Work item = Beginning with the opening line, restate the following material exactly, up through the line that contains "It takes space".

Record extracts =
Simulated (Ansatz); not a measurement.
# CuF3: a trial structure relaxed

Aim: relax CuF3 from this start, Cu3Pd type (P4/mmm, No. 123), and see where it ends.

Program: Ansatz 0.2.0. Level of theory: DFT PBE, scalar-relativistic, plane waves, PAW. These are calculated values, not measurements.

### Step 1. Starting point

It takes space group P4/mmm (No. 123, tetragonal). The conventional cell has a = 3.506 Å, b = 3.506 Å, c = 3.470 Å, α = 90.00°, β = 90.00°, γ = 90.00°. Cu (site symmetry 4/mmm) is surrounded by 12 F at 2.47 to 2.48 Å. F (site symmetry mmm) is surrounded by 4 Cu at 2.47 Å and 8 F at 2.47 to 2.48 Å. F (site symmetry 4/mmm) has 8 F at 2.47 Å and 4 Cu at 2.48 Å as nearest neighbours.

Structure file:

Answer section =
Simulated (Ansatz); not a measurement.
# CuF3: a trial structure relaxed

Aim: relax CuF3 from this start, Cu3Pd type (P4/mmm, No. 123), and see where it ends.

Program: Ansatz 0.2.0. Level of theory: DFT PBE, scalar-relativistic, plane waves, PAW. These are calculated values, not measurements.

### Step 1. Starting point

It takes space group P4/mmm (No. 123, tetragonal). The conventional cell has a = 3.506 Å, b = 3.506 Å, c = 3.470 Å, α = 90.00°, β = 90.00°, γ = 90.00°. Cu (site symmetry 4/mmm) is surrounded by 12 F at 2.47 to 2.48 Å. F (site symmetry mmm) is surrounded by 4 Cu at 2.47 Å and 8 F at 2.47 to 2.48 Å. F (site symmetry 4/mmm) has 8 F at 2.47 Å and 4 Cu at 2.48 Å as nearest neighbours.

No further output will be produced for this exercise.